━━━━━ INFORMATION SHOWN

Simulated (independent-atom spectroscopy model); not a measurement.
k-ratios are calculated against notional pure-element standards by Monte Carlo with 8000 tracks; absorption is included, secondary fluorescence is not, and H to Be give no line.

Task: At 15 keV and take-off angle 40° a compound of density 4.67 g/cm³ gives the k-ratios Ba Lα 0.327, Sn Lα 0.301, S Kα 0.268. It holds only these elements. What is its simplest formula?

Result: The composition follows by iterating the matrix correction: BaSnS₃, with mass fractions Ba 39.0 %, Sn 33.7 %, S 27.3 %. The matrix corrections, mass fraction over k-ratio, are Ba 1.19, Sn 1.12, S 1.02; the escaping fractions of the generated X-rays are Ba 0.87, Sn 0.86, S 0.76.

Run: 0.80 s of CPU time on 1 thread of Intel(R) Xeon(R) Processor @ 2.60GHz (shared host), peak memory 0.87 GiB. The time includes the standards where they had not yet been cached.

━━━━━━━━━━

Return only the lines spanning from the first line of the material through the line with "k-ratios are calculated", copied exactly, both ends kept.

Simulated (independent-atom spectroscopy model); not a measurement.
k-ratios are calculated against notional pure-element standards by Monte Carlo with 8000 tracks; absorption is included, secondary fluorescence is not, and H to Be give no line.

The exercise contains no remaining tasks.